## [DATA EXTRACT]
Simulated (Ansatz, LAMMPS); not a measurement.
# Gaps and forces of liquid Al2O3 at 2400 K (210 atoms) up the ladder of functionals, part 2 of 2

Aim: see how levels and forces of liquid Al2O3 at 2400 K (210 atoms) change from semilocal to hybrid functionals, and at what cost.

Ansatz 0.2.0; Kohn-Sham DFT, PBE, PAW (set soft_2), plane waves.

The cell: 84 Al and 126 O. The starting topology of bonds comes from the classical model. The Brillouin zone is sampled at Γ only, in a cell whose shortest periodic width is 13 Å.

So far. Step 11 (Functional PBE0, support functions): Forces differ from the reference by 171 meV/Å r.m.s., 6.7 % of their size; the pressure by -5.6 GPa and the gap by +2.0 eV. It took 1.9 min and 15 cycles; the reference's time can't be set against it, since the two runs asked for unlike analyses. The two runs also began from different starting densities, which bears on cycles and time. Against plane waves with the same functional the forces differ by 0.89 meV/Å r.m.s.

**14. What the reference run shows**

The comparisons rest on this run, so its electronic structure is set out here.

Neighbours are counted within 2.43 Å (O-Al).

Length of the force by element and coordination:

## [BRIEF]
Output the whole of the material above, exactly.

## [EXERCISE OUTPUT]
Simulated (Ansatz, LAMMPS); not a measurement.
# Gaps and forces of liquid Al2O3 at 2400 K (210 atoms) up the ladder of functionals, part 2 of 2

Aim: see how levels and forces of liquid Al2O3 at 2400 K (210 atoms) change from semilocal to hybrid functionals, and at what cost.

Ansatz 0.2.0; Kohn-Sham DFT, PBE, PAW (set soft_2), plane waves.

The cell: 84 Al and 126 O. The starting topology of bonds comes from the classical model. The Brillouin zone is sampled at Γ only, in a cell whose shortest periodic width is 13 Å.

So far. Step 11 (Functional PBE0, support functions): Forces differ from the reference by 171 meV/Å r.m.s., 6.7 % of their size; the pressure by -5.6 GPa and the gap by +2.0 eV. It took 1.9 min and 15 cycles; the reference's time can't be set against it, since the two runs asked for unlike analyses. The two runs also began from different starting densities, which bears on cycles and time. Against plane waves with the same functional the forces differ by 0.89 meV/Å r.m.s.

**14. What the reference run shows**

The comparisons rest on this run, so its electronic structure is set out here.

Neighbours are counted within 2.43 Å (O-Al).

Length of the force by element and coordination:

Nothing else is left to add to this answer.